§ Data extract
···

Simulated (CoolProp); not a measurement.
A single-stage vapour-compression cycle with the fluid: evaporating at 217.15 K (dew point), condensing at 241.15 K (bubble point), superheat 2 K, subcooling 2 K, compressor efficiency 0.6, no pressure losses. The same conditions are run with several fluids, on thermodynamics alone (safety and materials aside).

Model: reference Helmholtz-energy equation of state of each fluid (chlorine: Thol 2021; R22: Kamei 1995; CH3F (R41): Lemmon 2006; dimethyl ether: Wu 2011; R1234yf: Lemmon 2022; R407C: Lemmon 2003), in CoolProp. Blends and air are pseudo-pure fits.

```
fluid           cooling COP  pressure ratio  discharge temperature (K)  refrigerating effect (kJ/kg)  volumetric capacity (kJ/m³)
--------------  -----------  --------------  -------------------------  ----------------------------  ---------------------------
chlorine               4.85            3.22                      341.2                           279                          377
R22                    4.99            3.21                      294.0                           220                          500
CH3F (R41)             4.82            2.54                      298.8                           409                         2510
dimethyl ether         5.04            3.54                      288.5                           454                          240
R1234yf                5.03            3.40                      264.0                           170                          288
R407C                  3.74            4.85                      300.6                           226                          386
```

···

§ Exercise
Transcribe the entries above, every line exactly as it reads.

§ Exercise answer
Simulated (CoolProp); not a measurement.
A single-stage vapour-compression cycle with the fluid: evaporating at 217.15 K (dew point), condensing at 241.15 K (bubble point), superheat 2 K, subcooling 2 K, compressor efficiency 0.6, no pressure losses. The same conditions are run with several fluids, on thermodynamics alone (safety and materials aside).

Model: reference Helmholtz-energy equation of state of each fluid (chlorine: Thol 2021; R22: Kamei 1995; CH3F (R41): Lemmon 2006; dimethyl ether: Wu 2011; R1234yf: Lemmon 2022; R407C: Lemmon 2003), in CoolProp. Blends and air are pseudo-pure fits.

```
fluid           cooling COP  pressure ratio  discharge temperature (K)  refrigerating effect (kJ/kg)  volumetric capacity (kJ/m³)
--------------  -----------  --------------  -------------------------  ----------------------------  ---------------------------
chlorine               4.85            3.22                      341.2                           279                          377
R22                    4.99            3.21                      294.0                           220                          500
CH3F (R41)             4.82            2.54                      298.8                           409                         2510
dimethyl ether         5.04            3.54                      288.5                           454                          240
R1234yf                5.03            3.40                      264.0                           170                          288
R407C                  3.74            4.85                      300.6                           226                          386
```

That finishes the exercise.